**Extracted data**
***

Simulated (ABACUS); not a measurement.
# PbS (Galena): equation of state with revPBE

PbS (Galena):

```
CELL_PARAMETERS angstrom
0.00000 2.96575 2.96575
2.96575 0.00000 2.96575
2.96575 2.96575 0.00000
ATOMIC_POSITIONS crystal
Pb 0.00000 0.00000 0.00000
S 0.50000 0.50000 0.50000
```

***

**Work item**
Please restate the whole listing word for word.

**Exercise output**
Simulated (ABACUS); not a measurement.
# PbS (Galena): equation of state with revPBE

PbS (Galena):

```
CELL_PARAMETERS angstrom
0.00000 2.96575 2.96575
2.96575 0.00000 2.96575
2.96575 2.96575 0.00000
ATOMIC_POSITIONS crystal
Pb 0.00000 0.00000 0.00000
S 0.50000 0.50000 0.50000
```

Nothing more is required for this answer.